_Supplied entries_.
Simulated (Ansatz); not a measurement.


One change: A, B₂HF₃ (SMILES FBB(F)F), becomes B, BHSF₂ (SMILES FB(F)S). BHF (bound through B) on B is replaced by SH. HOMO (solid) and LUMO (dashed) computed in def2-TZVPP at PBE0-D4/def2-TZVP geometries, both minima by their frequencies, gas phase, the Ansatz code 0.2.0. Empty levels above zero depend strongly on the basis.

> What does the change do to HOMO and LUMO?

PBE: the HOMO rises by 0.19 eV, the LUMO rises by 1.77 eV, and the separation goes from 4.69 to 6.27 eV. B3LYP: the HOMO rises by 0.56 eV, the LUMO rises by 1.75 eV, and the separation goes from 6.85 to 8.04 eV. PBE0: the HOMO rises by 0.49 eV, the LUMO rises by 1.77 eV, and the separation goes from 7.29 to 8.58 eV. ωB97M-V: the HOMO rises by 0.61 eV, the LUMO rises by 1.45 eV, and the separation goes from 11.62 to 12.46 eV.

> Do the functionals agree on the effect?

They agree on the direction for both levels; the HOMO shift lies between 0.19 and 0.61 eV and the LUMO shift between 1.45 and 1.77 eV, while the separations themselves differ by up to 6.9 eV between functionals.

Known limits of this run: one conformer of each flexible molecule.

_Task item_. Beginning with the line containing "PBE: the HOMO" in the material above, copy every line exactly until you have copied the line containing "They agree on".

_Response area_.
PBE: the HOMO rises by 0.19 eV, the LUMO rises by 1.77 eV, and the separation goes from 4.69 to 6.27 eV. B3LYP: the HOMO rises by 0.56 eV, the LUMO rises by 1.75 eV, and the separation goes from 6.85 to 8.04 eV. PBE0: the HOMO rises by 0.49 eV, the LUMO rises by 1.77 eV, and the separation goes from 7.29 to 8.58 eV. ωB97M-V: the HOMO rises by 0.61 eV, the LUMO rises by 1.45 eV, and the separation goes from 11.62 to 12.46 eV.

> Do the functionals agree on the effect?

They agree on the direction for both levels; the HOMO shift lies between 0.19 and 0.61 eV and the LUMO shift between 1.45 and 1.77 eV, while the separations themselves differ by up to 6.9 eV between functionals.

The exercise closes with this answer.